• [ACTION ITEM] This task is to restate all of the entries exactly.

• [DATA UNDER STUDY]
● ● ● ●
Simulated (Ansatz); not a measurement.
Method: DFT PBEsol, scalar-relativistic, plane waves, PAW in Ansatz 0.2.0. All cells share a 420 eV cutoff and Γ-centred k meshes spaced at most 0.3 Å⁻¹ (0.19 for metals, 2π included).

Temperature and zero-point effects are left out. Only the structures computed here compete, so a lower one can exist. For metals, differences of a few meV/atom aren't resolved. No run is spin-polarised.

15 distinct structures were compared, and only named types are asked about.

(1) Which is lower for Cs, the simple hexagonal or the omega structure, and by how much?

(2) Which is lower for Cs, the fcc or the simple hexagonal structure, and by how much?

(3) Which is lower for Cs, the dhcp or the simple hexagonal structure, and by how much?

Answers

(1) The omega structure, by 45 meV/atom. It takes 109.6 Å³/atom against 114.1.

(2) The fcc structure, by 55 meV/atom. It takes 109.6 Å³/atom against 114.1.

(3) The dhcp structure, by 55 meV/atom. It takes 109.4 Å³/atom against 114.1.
● ● ● ●

• [ANSWER SPACE]
Simulated (Ansatz); not a measurement.
Method: DFT PBEsol, scalar-relativistic, plane waves, PAW in Ansatz 0.2.0. All cells share a 420 eV cutoff and Γ-centred k meshes spaced at most 0.3 Å⁻¹ (0.19 for metals, 2π included).

Temperature and zero-point effects are left out. Only the structures computed here compete, so a lower one can exist. For metals, differences of a few meV/atom aren't resolved. No run is spin-polarised.

15 distinct structures were compared, and only named types are asked about.

(1) Which is lower for Cs, the simple hexagonal or the omega structure, and by how much?

(2) Which is lower for Cs, the fcc or the simple hexagonal structure, and by how much?

(3) Which is lower for Cs, the dhcp or the simple hexagonal structure, and by how much?

Answers

(1) The omega structure, by 45 meV/atom. It takes 109.6 Å³/atom against 114.1.

(2) The fcc structure, by 55 meV/atom. It takes 109.6 Å³/atom against 114.1.

(3) The dhcp structure, by 55 meV/atom. It takes 109.4 Å³/atom against 114.1.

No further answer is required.